» Work item
Set down exactly the lines of the records from the top to the line containing "TMAH is added"; include both.

» Recorded data
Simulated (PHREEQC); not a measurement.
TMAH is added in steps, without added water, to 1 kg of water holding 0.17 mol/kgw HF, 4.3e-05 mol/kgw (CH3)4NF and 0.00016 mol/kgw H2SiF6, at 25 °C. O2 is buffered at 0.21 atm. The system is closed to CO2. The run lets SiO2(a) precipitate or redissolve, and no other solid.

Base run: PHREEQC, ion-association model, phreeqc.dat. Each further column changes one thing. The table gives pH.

» Task response
Simulated (PHREEQC); not a measurement.
TMAH is added in steps, without added water, to 1 kg of water holding 0.17 mol/kgw HF, 4.3e-05 mol/kgw (CH3)4NF and 0.00016 mol/kgw H2SiF6, at 25 °C. O2 is buffered at 0.21 atm. The system is closed to CO2. The run lets SiO2(a) precipitate or redissolve, and no other solid.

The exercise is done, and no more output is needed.